┏━━
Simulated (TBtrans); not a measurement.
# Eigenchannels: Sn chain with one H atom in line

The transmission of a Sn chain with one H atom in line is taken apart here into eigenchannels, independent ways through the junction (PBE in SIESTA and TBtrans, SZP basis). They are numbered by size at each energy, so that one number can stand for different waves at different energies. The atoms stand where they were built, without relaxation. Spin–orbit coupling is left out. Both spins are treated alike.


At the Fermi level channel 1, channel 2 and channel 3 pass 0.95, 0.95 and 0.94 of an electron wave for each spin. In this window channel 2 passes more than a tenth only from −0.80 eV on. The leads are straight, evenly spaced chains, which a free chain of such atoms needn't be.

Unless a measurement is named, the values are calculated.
┗━━

Take the listing above from its first line through the line containing "# Eigenchannels: Sn", and transcribe that stretch exactly, with no other lines.

**WORKED SOLUTION:**
Simulated (TBtrans); not a measurement.
# Eigenchannels: Sn chain with one H atom in line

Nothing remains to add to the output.